* [SUPPLIED INFORMATION]
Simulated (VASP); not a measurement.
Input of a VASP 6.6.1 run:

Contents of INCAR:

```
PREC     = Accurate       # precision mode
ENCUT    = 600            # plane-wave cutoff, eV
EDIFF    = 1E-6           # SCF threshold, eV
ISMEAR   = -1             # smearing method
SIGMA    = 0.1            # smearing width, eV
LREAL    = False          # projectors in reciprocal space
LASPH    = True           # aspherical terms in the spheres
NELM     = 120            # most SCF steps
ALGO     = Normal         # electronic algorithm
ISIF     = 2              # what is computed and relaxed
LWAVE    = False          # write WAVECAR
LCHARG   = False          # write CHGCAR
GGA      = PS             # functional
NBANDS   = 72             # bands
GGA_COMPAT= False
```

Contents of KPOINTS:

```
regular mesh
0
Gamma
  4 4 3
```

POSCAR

* [ACTIVITY] Above are some records; repeat all of them exactly.

* [WRITTEN ANSWER]
Simulated (VASP); not a measurement.
Input of a VASP 6.6.1 run:

Contents of INCAR:

```
PREC     = Accurate       # precision mode
ENCUT    = 600            # plane-wave cutoff, eV
EDIFF    = 1E-6           # SCF threshold, eV
ISMEAR   = -1             # smearing method
SIGMA    = 0.1            # smearing width, eV
LREAL    = False          # projectors in reciprocal space
LASPH    = True           # aspherical terms in the spheres
NELM     = 120            # most SCF steps
ALGO     = Normal         # electronic algorithm
ISIF     = 2              # what is computed and relaxed
LWAVE    = False          # write WAVECAR
LCHARG   = False          # write CHGCAR
GGA      = PS             # functional
NBANDS   = 72             # bands
GGA_COMPAT= False
```

Contents of KPOINTS:

```
regular mesh
0
Gamma
  4 4 3
```

POSCAR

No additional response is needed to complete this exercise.